#### EXERCISE:
Output the entire listing below exactly as it stands.

#### PROVIDED RECORDS:
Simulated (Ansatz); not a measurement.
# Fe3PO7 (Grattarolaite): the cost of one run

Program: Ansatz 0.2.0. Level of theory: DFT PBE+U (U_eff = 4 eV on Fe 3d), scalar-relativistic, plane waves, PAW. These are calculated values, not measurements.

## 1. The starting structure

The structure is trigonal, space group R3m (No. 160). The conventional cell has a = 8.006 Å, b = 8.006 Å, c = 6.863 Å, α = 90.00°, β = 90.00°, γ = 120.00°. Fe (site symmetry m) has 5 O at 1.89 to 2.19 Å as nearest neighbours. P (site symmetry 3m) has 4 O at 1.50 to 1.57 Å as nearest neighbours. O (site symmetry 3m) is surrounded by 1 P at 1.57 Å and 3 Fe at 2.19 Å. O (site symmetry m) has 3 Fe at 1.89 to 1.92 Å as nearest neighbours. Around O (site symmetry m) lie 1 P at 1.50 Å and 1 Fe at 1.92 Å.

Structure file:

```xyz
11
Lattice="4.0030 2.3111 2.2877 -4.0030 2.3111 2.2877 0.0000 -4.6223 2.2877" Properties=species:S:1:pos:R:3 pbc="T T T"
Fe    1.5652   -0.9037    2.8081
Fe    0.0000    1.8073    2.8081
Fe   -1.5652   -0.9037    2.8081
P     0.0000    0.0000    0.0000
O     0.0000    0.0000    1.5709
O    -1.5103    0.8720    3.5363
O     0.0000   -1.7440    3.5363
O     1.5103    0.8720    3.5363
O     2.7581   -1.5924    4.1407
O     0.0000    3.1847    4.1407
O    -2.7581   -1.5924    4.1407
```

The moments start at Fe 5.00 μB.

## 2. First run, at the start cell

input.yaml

#### EXERCISE RESULT:
Simulated (Ansatz); not a measurement.
# Fe3PO7 (Grattarolaite): the cost of one run

Program: Ansatz 0.2.0. Level of theory: DFT PBE+U (U_eff = 4 eV on Fe 3d), scalar-relativistic, plane waves, PAW. These are calculated values, not measurements.

## 1. The starting structure

The structure is trigonal, space group R3m (No. 160). The conventional cell has a = 8.006 Å, b = 8.006 Å, c = 6.863 Å, α = 90.00°, β = 90.00°, γ = 120.00°. Fe (site symmetry m) has 5 O at 1.89 to 2.19 Å as nearest neighbours. P (site symmetry 3m) has 4 O at 1.50 to 1.57 Å as nearest neighbours. O (site symmetry 3m) is surrounded by 1 P at 1.57 Å and 3 Fe at 2.19 Å. O (site symmetry m) has 3 Fe at 1.89 to 1.92 Å as nearest neighbours. Around O (site symmetry m) lie 1 P at 1.50 Å and 1 Fe at 1.92 Å.

Structure file:

```xyz
11
Lattice="4.0030 2.3111 2.2877 -4.0030 2.3111 2.2877 0.0000 -4.6223 2.2877" Properties=species:S:1:pos:R:3 pbc="T T T"
Fe    1.5652   -0.9037    2.8081
Fe    0.0000    1.8073    2.8081
Fe   -1.5652   -0.9037    2.8081
P     0.0000    0.0000    0.0000
O     0.0000    0.0000    1.5709
O    -1.5103    0.8720    3.5363
O     0.0000   -1.7440    3.5363
O     1.5103    0.8720    3.5363
O     2.7581   -1.5924    4.1407
O     0.0000    3.1847    4.1407
O    -2.7581   -1.5924    4.1407
```

The moments start at Fe 5.00 μB.

## 2. First run, at the start cell

input.yaml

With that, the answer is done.